- _Data for review_:
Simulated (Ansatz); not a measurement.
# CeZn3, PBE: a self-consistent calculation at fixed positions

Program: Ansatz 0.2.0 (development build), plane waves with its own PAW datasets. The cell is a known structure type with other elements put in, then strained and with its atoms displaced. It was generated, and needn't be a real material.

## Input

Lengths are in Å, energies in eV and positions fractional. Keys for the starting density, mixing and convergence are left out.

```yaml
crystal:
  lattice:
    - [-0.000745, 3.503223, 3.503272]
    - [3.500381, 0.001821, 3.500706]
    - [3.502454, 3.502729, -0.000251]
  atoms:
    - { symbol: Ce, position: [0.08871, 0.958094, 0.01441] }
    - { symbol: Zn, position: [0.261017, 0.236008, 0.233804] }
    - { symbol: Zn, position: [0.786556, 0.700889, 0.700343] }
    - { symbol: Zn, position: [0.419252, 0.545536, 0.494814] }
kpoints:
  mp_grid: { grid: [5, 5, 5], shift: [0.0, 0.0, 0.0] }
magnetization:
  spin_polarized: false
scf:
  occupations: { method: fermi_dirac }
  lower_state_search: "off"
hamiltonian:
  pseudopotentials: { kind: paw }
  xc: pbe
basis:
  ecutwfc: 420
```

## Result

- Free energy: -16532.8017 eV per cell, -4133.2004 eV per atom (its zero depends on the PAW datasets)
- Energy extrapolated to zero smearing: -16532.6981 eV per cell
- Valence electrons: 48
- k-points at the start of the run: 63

- _Requirement_:
All entries are to be returned word for word.

- _Written reply_:
Simulated (Ansatz); not a measurement.
# CeZn3, PBE: a self-consistent calculation at fixed positions

Program: Ansatz 0.2.0 (development build), plane waves with its own PAW datasets. The cell is a known structure type with other elements put in, then strained and with its atoms displaced. It was generated, and needn't be a real material.

## Input

Lengths are in Å, energies in eV and positions fractional. Keys for the starting density, mixing and convergence are left out.

```yaml
crystal:
  lattice:
    - [-0.000745, 3.503223, 3.503272]
    - [3.500381, 0.001821, 3.500706]
    - [3.502454, 3.502729, -0.000251]
  atoms:
    - { symbol: Ce, position: [0.08871, 0.958094, 0.01441] }
    - { symbol: Zn, position: [0.261017, 0.236008, 0.233804] }
    - { symbol: Zn, position: [0.786556, 0.700889, 0.700343] }
    - { symbol: Zn, position: [0.419252, 0.545536, 0.494814] }
kpoints:
  mp_grid: { grid: [5, 5, 5], shift: [0.0, 0.0, 0.0] }
magnetization:
  spin_polarized: false
scf:
  occupations: { method: fermi_dirac }
  lower_state_search: "off"
hamiltonian:
  pseudopotentials: { kind: paw }
  xc: pbe
basis:
  ecutwfc: 420
```

## Result

- Free energy: -16532.8017 eV per cell, -4133.2004 eV per atom (its zero depends on the PAW datasets)
- Energy extrapolated to zero smearing: -16532.6981 eV per cell
- Valence electrons: 48
- k-points at the start of the run: 63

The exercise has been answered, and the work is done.